:: Given entries ::
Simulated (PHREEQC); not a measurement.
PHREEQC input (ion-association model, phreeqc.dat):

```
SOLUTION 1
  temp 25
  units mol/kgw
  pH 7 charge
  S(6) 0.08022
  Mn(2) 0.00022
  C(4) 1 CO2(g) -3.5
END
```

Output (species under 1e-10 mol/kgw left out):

:: Required action ::
Transcribe the records in full, word for word.

:: Written response ::
Simulated (PHREEQC); not a measurement.
PHREEQC input (ion-association model, phreeqc.dat):

```
SOLUTION 1
  temp 25
  units mol/kgw
  pH 7 charge
  S(6) 0.08022
  Mn(2) 0.00022
  C(4) 1 CO2(g) -3.5
END
```

Output (species under 1e-10 mol/kgw left out):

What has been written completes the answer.